*Assignment:* From the entries below, retype only the lines from the one with "# LiPb: biaxial" through the one with "### 26 Point p = 0.025, q = -0.025", exactly as written.

-- Data shown follows --

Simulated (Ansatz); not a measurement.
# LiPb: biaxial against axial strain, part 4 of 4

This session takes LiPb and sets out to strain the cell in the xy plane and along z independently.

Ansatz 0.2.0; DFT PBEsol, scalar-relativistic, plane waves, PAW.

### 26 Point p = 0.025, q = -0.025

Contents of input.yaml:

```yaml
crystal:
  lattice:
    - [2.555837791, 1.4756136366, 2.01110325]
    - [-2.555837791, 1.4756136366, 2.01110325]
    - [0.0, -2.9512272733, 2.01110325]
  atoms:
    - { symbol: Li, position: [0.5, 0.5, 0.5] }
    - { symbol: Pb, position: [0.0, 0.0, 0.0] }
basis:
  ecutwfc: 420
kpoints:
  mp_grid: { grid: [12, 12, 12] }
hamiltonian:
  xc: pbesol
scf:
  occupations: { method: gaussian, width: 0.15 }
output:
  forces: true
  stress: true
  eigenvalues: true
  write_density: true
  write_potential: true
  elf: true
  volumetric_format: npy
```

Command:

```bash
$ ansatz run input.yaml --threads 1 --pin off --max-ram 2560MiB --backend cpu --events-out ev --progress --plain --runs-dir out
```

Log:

-- Data shown concluded --

*Task solution:*
# LiPb: biaxial against axial strain, part 4 of 4

This session takes LiPb and sets out to strain the cell in the xy plane and along z independently.

Ansatz 0.2.0; DFT PBEsol, scalar-relativistic, plane waves, PAW.

### 26 Point p = 0.025, q = -0.025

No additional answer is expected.